- [Work instruction] Copy all of the data below without altering a single line.

- [Extracted entries]
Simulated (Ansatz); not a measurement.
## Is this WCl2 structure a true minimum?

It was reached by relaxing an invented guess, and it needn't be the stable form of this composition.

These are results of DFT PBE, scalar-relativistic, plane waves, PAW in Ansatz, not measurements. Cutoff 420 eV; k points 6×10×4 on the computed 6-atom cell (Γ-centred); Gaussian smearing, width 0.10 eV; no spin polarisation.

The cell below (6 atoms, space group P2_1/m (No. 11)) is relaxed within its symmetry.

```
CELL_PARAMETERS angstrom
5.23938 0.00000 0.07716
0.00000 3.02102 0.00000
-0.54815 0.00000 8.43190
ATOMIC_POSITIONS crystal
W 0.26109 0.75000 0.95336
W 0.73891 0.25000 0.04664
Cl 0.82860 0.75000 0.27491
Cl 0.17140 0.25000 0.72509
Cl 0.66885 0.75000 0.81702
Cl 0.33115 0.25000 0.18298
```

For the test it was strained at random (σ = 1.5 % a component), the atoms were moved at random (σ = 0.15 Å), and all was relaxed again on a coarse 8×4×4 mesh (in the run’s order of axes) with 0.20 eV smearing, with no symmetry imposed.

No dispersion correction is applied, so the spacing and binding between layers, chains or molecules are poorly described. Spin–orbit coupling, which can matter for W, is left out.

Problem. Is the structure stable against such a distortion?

- [Answer area]
Simulated (Ansatz); not a measurement.
## Is this WCl2 structure a true minimum?

It was reached by relaxing an invented guess, and it needn't be the stable form of this composition.

These are results of DFT PBE, scalar-relativistic, plane waves, PAW in Ansatz, not measurements. Cutoff 420 eV; k points 6×10×4 on the computed 6-atom cell (Γ-centred); Gaussian smearing, width 0.10 eV; no spin polarisation.

The cell below (6 atoms, space group P2_1/m (No. 11)) is relaxed within its symmetry.

```
CELL_PARAMETERS angstrom
5.23938 0.00000 0.07716
0.00000 3.02102 0.00000
-0.54815 0.00000 8.43190
ATOMIC_POSITIONS crystal
W 0.26109 0.75000 0.95336
W 0.73891 0.25000 0.04664
Cl 0.82860 0.75000 0.27491
Cl 0.17140 0.25000 0.72509
Cl 0.66885 0.75000 0.81702
Cl 0.33115 0.25000 0.18298
```

For the test it was strained at random (σ = 1.5 % a component), the atoms were moved at random (σ = 0.15 Å), and all was relaxed again on a coarse 8×4×4 mesh (in the run’s order of axes) with 0.20 eV smearing, with no symmetry imposed.

No dispersion correction is applied, so the spacing and binding between layers, chains or molecules are poorly described. Spin–orbit coupling, which can matter for W, is left out.

Problem. Is the structure stable against such a distortion?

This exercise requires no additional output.